◆ **Available data**
● ● ● ● ● ● ●

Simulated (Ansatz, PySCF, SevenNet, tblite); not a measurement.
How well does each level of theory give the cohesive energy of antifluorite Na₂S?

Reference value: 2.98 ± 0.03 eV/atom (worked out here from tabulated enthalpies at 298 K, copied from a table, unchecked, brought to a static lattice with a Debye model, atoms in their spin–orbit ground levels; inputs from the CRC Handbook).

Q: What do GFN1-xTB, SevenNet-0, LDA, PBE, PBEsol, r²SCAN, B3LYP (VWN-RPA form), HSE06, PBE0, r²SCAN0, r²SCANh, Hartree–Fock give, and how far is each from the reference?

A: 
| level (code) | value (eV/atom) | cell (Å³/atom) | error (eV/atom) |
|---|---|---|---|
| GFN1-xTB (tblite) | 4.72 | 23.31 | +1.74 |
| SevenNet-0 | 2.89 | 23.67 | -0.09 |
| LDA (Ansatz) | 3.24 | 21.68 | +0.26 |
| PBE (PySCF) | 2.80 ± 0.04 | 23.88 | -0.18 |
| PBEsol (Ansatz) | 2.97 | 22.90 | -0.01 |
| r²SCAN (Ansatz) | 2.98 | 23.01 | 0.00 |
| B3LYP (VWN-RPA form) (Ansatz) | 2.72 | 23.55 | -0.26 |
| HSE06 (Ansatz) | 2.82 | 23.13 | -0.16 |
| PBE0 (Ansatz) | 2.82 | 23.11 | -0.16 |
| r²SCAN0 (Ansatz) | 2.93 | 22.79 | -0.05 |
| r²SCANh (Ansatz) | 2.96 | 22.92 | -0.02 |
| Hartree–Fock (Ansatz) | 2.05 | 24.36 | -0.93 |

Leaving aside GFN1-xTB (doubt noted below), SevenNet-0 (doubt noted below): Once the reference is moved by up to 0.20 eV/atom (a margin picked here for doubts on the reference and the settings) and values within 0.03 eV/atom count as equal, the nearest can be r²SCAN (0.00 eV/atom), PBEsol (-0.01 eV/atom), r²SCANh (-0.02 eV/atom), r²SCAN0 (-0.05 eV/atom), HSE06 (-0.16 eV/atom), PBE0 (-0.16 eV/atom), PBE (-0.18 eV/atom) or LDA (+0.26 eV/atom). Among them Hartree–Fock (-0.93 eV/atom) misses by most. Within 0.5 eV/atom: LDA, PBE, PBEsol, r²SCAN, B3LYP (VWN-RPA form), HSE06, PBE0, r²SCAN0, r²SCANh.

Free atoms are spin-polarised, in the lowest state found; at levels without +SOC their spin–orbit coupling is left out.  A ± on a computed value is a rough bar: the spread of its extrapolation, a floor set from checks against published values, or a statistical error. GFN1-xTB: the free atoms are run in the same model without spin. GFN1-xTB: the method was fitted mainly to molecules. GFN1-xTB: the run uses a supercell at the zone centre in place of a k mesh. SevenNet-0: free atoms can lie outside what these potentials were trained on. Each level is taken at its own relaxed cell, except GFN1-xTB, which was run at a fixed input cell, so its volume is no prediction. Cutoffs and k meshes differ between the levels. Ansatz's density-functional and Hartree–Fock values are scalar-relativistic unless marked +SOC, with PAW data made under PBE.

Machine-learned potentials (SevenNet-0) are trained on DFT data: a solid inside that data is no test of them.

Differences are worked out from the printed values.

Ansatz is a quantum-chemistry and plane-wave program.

● ● ● ● ● ● ●

◆ **Requirement**
Retype only this range exactly: the first line of the data through the line where "How well does" appears.

◆ **Exercise response**
Simulated (Ansatz, PySCF, SevenNet, tblite); not a measurement.
How well does each level of theory give the cohesive energy of antifluorite Na₂S?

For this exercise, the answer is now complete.